This exercise calls for every record to be set down again, exactly and in full.

Top of PROVIDED INFORMATION
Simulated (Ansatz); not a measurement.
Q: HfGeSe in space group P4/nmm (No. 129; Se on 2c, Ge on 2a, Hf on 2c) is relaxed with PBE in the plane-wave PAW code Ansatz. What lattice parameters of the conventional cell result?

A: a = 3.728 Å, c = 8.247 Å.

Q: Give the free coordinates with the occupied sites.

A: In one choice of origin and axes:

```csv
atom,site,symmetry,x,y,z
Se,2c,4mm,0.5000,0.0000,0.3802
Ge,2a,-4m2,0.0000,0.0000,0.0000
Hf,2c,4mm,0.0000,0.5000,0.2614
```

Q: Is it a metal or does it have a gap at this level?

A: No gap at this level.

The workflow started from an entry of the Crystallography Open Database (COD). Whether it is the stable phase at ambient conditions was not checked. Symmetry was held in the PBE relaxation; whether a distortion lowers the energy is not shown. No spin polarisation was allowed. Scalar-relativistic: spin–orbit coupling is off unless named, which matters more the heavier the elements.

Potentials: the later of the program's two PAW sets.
Bottom of PROVIDED INFORMATION

# TASK ANSWER
Simulated (Ansatz); not a measurement.
Q: HfGeSe in space group P4/nmm (No. 129; Se on 2c, Ge on 2a, Hf on 2c) is relaxed with PBE in the plane-wave PAW code Ansatz. What lattice parameters of the conventional cell result?

A: a = 3.728 Å, c = 8.247 Å.

Q: Give the free coordinates with the occupied sites.

A: In one choice of origin and axes:

```csv
atom,site,symmetry,x,y,z
Se,2c,4mm,0.5000,0.0000,0.3802
Ge,2a,-4m2,0.0000,0.0000,0.0000
Hf,2c,4mm,0.0000,0.5000,0.2614
```

Q: Is it a metal or does it have a gap at this level?

A: No gap at this level.

The workflow started from an entry of the Crystallography Open Database (COD). Whether it is the stable phase at ambient conditions was not checked. Symmetry was held in the PBE relaxation; whether a distortion lowers the energy is not shown. No spin polarisation was allowed. Scalar-relativistic: spin–orbit coupling is off unless named, which matters more the heavier the elements.

Potentials: the later of the program's two PAW sets.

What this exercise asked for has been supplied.